>>

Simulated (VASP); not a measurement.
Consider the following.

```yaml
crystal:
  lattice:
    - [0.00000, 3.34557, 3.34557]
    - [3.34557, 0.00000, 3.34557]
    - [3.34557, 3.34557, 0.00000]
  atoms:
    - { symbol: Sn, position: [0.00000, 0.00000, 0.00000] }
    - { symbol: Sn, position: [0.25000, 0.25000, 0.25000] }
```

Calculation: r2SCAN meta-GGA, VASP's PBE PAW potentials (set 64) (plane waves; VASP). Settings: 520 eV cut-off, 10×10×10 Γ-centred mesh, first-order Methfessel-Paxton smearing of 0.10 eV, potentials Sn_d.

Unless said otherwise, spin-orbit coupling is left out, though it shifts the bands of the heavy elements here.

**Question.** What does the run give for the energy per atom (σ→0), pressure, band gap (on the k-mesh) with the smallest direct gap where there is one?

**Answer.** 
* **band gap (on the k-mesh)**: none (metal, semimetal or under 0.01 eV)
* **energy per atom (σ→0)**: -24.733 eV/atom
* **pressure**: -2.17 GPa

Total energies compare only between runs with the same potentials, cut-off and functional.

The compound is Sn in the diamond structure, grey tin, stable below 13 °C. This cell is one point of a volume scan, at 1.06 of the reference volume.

<<

I'd like the lines above from the one with "(σ→0)**: -24.733 eV/atom" up to and including the one with "Total energies compare" copied exactly, with no other lines.

# Response
* **energy per atom (σ→0)**: -24.733 eV/atom
* **pressure**: -2.17 GPa

Total energies compare only between runs with the same potentials, cut-off and functional.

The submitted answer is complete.